ACTION ITEM:
Every line of the material below should be copied exactly.

===== PROVIDED INFORMATION =====
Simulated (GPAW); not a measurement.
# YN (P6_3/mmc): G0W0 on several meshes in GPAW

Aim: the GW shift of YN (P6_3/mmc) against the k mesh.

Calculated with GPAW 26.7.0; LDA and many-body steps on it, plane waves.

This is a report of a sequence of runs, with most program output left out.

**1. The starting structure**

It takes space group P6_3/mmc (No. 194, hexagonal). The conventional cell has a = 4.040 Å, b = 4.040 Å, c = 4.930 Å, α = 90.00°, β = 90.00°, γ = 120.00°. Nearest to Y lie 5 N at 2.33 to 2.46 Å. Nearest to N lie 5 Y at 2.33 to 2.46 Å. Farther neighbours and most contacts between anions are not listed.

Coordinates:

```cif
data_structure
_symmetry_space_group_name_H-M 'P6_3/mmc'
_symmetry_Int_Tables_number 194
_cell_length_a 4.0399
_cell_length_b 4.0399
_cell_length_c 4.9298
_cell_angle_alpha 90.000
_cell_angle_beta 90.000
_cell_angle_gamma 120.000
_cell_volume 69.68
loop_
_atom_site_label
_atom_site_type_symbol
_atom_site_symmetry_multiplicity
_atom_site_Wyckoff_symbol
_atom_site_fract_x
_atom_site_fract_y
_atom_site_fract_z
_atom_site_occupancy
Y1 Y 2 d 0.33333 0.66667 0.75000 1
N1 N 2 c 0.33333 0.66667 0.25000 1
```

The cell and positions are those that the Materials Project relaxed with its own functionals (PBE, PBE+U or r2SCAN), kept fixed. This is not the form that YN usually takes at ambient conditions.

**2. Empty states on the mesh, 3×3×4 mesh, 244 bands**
=====

YOUR RESPONSE:
Simulated (GPAW); not a measurement.
# YN (P6_3/mmc): G0W0 on several meshes in GPAW

Aim: the GW shift of YN (P6_3/mmc) against the k mesh.

Calculated with GPAW 26.7.0; LDA and many-body steps on it, plane waves.

This is a report of a sequence of runs, with most program output left out.

**1. The starting structure**

It takes space group P6_3/mmc (No. 194, hexagonal). The conventional cell has a = 4.040 Å, b = 4.040 Å, c = 4.930 Å, α = 90.00°, β = 90.00°, γ = 120.00°. Nearest to Y lie 5 N at 2.33 to 2.46 Å. Nearest to N lie 5 Y at 2.33 to 2.46 Å. Farther neighbours and most contacts between anions are not listed.

Coordinates:

```cif
data_structure
_symmetry_space_group_name_H-M 'P6_3/mmc'
_symmetry_Int_Tables_number 194
_cell_length_a 4.0399
_cell_length_b 4.0399
_cell_length_c 4.9298
_cell_angle_alpha 90.000
_cell_angle_beta 90.000
_cell_angle_gamma 120.000
_cell_volume 69.68
loop_
_atom_site_label
_atom_site_type_symbol
_atom_site_symmetry_multiplicity
_atom_site_Wyckoff_symbol
_atom_site_fract_x
_atom_site_fract_y
_atom_site_fract_z
_atom_site_occupancy
Y1 Y 2 d 0.33333 0.66667 0.75000 1
N1 N 2 c 0.33333 0.66667 0.25000 1
```

The cell and positions are those that the Materials Project relaxed with its own functionals (PBE, PBE+U or r2SCAN), kept fixed. This is not the form that YN usually takes at ambient conditions.

**2. Empty states on the mesh, 3×3×4 mesh, 244 bands**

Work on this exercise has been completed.